--------------------------------------------------
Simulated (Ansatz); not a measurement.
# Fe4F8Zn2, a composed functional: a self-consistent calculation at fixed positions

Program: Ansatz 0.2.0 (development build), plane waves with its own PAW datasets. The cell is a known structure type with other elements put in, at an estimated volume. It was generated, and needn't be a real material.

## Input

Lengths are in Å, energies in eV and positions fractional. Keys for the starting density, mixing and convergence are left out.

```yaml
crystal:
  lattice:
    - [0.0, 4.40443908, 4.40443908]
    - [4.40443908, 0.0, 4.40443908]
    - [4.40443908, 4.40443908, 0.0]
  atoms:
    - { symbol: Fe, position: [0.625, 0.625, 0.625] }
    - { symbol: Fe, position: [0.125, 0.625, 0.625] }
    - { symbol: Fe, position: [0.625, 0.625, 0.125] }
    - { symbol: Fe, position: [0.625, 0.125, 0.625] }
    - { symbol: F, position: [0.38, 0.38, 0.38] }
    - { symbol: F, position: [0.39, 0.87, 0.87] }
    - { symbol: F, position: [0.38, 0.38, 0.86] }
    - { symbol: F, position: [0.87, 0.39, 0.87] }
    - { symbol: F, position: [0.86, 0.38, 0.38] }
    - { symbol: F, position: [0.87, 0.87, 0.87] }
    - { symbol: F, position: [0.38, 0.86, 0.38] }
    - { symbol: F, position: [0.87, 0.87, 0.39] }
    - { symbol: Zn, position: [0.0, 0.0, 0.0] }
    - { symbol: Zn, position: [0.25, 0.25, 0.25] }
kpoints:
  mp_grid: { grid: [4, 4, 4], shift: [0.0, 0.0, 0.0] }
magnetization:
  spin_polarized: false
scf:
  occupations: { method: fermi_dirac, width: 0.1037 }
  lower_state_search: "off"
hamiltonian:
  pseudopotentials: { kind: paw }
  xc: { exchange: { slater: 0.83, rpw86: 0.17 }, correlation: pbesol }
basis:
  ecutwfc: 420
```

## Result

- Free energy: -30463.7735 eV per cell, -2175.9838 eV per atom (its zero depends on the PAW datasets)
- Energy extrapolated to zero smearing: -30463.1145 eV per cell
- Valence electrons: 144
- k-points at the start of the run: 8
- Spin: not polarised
--------------------------------------------------

→ Required action
Restate the records above verbatim up to and including the line containing "- k-points at the start of the run: 8".

→ Solution
Simulated (Ansatz); not a measurement.
# Fe4F8Zn2, a composed functional: a self-consistent calculation at fixed positions

Program: Ansatz 0.2.0 (development build), plane waves with its own PAW datasets. The cell is a known structure type with other elements put in, at an estimated volume. It was generated, and needn't be a real material.

## Input

Lengths are in Å, energies in eV and positions fractional. Keys for the starting density, mixing and convergence are left out.

```yaml
crystal:
  lattice:
    - [0.0, 4.40443908, 4.40443908]
    - [4.40443908, 0.0, 4.40443908]
    - [4.40443908, 4.40443908, 0.0]
  atoms:
    - { symbol: Fe, position: [0.625, 0.625, 0.625] }
    - { symbol: Fe, position: [0.125, 0.625, 0.625] }
    - { symbol: Fe, position: [0.625, 0.625, 0.125] }
    - { symbol: Fe, position: [0.625, 0.125, 0.625] }
    - { symbol: F, position: [0.38, 0.38, 0.38] }
    - { symbol: F, position: [0.39, 0.87, 0.87] }
    - { symbol: F, position: [0.38, 0.38, 0.86] }
    - { symbol: F, position: [0.87, 0.39, 0.87] }
    - { symbol: F, position: [0.86, 0.38, 0.38] }
    - { symbol: F, position: [0.87, 0.87, 0.87] }
    - { symbol: F, position: [0.38, 0.86, 0.38] }
    - { symbol: F, position: [0.87, 0.87, 0.39] }
    - { symbol: Zn, position: [0.0, 0.0, 0.0] }
    - { symbol: Zn, position: [0.25, 0.25, 0.25] }
kpoints:
  mp_grid: { grid: [4, 4, 4], shift: [0.0, 0.0, 0.0] }
magnetization:
  spin_polarized: false
scf:
  occupations: { method: fermi_dirac, width: 0.1037 }
  lower_state_search: "off"
hamiltonian:
  pseudopotentials: { kind: paw }
  xc: { exchange: { slater: 0.83, rpw86: 0.17 }, correlation: pbesol }
basis:
  ecutwfc: 420
```

## Result

- Free energy: -30463.7735 eV per cell, -2175.9838 eV per atom (its zero depends on the PAW datasets)
- Energy extrapolated to zero smearing: -30463.1145 eV per cell
- Valence electrons: 144
- k-points at the start of the run: 8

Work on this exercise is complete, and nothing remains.